▶ Work task: Retype everything in the entries that follow, exactly as shown.

[Opening Dataset entries section]

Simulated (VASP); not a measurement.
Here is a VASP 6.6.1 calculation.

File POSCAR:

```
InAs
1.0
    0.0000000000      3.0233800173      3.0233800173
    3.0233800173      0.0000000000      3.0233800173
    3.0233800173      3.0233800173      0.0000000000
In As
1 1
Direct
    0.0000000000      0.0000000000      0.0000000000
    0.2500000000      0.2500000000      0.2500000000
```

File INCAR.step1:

[Closing Dataset entries section]

▶ Task response:
Simulated (VASP); not a measurement.
Here is a VASP 6.6.1 calculation.

File POSCAR:

```
InAs
1.0
    0.0000000000      3.0233800173      3.0233800173
    3.0233800173      0.0000000000      3.0233800173
    3.0233800173      3.0233800173      0.0000000000
In As
1 1
Direct
    0.0000000000      0.0000000000      0.0000000000
    0.2500000000      0.2500000000      0.2500000000
```

File INCAR.step1:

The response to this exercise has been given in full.